────────────────────

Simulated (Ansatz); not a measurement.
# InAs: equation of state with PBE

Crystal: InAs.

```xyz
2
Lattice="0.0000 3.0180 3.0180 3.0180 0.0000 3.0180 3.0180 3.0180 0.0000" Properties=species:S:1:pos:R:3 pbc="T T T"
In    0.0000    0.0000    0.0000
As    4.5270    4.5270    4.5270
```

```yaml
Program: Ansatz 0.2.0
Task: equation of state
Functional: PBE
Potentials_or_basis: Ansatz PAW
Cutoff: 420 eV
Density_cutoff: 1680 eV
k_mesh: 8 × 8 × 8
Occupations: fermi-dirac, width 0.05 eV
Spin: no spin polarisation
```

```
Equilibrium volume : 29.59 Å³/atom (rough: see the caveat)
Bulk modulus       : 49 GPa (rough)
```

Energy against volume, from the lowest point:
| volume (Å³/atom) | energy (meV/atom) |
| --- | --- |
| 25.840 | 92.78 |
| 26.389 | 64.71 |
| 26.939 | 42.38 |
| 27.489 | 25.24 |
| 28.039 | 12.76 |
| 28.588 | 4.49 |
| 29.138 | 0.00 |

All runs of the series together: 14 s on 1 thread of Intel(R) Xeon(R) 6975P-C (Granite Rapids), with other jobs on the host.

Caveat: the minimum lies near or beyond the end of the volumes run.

────────────────────

§ ACTIVITY
Repeat all of the records above exactly as written.

§ WRITTEN REPLY
Simulated (Ansatz); not a measurement.
# InAs: equation of state with PBE

Crystal: InAs.

```xyz
2
Lattice="0.0000 3.0180 3.0180 3.0180 0.0000 3.0180 3.0180 3.0180 0.0000" Properties=species:S:1:pos:R:3 pbc="T T T"
In    0.0000    0.0000    0.0000
As    4.5270    4.5270    4.5270
```

```yaml
Program: Ansatz 0.2.0
Task: equation of state
Functional: PBE
Potentials_or_basis: Ansatz PAW
Cutoff: 420 eV
Density_cutoff: 1680 eV
k_mesh: 8 × 8 × 8
Occupations: fermi-dirac, width 0.05 eV
Spin: no spin polarisation
```

```
Equilibrium volume : 29.59 Å³/atom (rough: see the caveat)
Bulk modulus       : 49 GPa (rough)
```

Energy against volume, from the lowest point:
| volume (Å³/atom) | energy (meV/atom) |
| --- | --- |
| 25.840 | 92.78 |
| 26.389 | 64.71 |
| 26.939 | 42.38 |
| 27.489 | 25.24 |
| 28.039 | 12.76 |
| 28.588 | 4.49 |
| 29.138 | 0.00 |

All runs of the series together: 14 s on 1 thread of Intel(R) Xeon(R) 6975P-C (Granite Rapids), with other jobs on the host.

Caveat: the minimum lies near or beyond the end of the volumes run.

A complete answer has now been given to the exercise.